**** Extracted material ****

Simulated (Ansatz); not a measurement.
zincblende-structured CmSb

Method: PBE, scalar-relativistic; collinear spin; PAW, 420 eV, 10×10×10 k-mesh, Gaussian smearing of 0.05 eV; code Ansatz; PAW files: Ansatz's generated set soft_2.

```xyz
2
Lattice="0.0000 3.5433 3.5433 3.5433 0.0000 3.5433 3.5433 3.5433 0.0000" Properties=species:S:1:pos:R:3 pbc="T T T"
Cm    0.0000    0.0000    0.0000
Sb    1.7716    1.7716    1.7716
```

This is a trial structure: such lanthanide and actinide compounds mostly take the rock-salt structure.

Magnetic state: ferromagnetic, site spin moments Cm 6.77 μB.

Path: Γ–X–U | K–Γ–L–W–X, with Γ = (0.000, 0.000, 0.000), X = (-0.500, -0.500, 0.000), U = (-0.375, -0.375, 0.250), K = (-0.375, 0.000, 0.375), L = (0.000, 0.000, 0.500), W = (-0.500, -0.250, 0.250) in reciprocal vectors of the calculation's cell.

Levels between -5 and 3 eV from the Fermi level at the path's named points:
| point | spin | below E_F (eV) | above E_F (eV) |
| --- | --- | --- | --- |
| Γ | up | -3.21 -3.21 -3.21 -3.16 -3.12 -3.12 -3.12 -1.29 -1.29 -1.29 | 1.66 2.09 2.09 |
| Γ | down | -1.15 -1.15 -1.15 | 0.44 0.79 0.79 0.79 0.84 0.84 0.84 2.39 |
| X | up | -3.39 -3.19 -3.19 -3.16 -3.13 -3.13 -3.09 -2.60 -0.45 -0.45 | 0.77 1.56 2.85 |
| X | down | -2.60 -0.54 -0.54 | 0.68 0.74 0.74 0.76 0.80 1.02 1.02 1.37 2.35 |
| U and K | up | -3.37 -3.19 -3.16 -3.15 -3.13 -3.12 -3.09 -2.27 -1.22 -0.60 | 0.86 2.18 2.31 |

****

Brief:
Copy every line of the data above, beginning with the first and ending with the line that contains "This is a trial", and give nothing more.

Answer section:
Simulated (Ansatz); not a measurement.
zincblende-structured CmSb

Method: PBE, scalar-relativistic; collinear spin; PAW, 420 eV, 10×10×10 k-mesh, Gaussian smearing of 0.05 eV; code Ansatz; PAW files: Ansatz's generated set soft_2.

```xyz
2
Lattice="0.0000 3.5433 3.5433 3.5433 0.0000 3.5433 3.5433 3.5433 0.0000" Properties=species:S:1:pos:R:3 pbc="T T T"
Cm    0.0000    0.0000    0.0000
Sb    1.7716    1.7716    1.7716
```

This is a trial structure: such lanthanide and actinide compounds mostly take the rock-salt structure.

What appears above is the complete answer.